Extracted material Start Marker

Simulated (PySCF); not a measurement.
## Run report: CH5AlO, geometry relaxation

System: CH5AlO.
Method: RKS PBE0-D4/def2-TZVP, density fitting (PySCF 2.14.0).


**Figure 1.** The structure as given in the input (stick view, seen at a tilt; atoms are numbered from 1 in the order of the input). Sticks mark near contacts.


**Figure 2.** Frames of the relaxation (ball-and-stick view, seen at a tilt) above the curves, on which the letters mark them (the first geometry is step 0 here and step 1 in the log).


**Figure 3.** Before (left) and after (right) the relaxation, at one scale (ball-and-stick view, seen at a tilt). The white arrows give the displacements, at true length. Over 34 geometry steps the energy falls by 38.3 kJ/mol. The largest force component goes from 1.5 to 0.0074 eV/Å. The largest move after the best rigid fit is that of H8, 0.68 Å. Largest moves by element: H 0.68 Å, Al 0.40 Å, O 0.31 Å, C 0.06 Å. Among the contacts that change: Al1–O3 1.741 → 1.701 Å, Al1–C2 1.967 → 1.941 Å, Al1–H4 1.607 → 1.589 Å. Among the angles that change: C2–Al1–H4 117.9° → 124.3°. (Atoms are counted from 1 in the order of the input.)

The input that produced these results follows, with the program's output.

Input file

Extracted material End Marker

▸ Work instruction:
Without leaving anything out, retype the material exactly.

▸ Worked solution:
Simulated (PySCF); not a measurement.
## Run report: CH5AlO, geometry relaxation

System: CH5AlO.
Method: RKS PBE0-D4/def2-TZVP, density fitting (PySCF 2.14.0).


**Figure 1.** The structure as given in the input (stick view, seen at a tilt; atoms are numbered from 1 in the order of the input). Sticks mark near contacts.


**Figure 2.** Frames of the relaxation (ball-and-stick view, seen at a tilt) above the curves, on which the letters mark them (the first geometry is step 0 here and step 1 in the log).


**Figure 3.** Before (left) and after (right) the relaxation, at one scale (ball-and-stick view, seen at a tilt). The white arrows give the displacements, at true length. Over 34 geometry steps the energy falls by 38.3 kJ/mol. The largest force component goes from 1.5 to 0.0074 eV/Å. The largest move after the best rigid fit is that of H8, 0.68 Å. Largest moves by element: H 0.68 Å, Al 0.40 Å, O 0.31 Å, C 0.06 Å. Among the contacts that change: Al1–O3 1.741 → 1.701 Å, Al1–C2 1.967 → 1.941 Å, Al1–H4 1.607 → 1.589 Å. Among the angles that change: C2–Al1–H4 117.9° → 124.3°. (Atoms are counted from 1 in the order of the input.)

The input that produced these results follows, with the program's output.

Input file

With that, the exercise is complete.